Your answer must be the full set of entries, reproduced exactly.

• INFORMATION PROVIDED:

——

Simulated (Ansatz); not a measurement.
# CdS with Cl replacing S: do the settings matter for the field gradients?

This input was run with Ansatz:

——

• YOUR RESPONSE:
Simulated (Ansatz); not a measurement.
# CdS with Cl replacing S: do the settings matter for the field gradients?

This input was run with Ansatz:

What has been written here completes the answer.